------------------------------
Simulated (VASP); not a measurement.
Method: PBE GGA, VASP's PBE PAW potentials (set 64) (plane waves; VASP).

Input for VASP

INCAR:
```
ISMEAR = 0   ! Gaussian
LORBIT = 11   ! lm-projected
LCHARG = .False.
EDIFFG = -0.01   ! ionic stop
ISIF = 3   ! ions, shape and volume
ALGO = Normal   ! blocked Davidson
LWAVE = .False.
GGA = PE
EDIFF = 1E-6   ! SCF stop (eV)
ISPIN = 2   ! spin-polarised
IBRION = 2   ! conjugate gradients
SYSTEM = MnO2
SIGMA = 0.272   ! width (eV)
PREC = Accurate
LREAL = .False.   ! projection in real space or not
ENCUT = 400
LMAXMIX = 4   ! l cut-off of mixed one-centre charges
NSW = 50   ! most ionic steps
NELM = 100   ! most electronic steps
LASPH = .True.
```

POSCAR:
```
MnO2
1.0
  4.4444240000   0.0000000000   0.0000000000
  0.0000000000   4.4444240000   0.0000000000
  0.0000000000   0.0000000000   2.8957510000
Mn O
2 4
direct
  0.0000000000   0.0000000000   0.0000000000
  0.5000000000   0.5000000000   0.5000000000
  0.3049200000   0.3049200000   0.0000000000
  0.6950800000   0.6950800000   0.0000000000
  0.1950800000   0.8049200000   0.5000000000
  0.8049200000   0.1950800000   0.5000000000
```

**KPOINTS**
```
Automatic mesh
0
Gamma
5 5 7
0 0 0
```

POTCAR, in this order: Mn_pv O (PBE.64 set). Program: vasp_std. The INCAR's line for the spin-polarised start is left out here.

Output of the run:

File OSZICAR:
------------------------------

Your answer must be the lines above from the one containing "POTCAR, in this" to the one containing "Output of the", both included, restated word for word.

ANSWER AREA.
POTCAR, in this order: Mn_pv O (PBE.64 set). Program: vasp_std. The INCAR's line for the spin-polarised start is left out here.

Output of the run:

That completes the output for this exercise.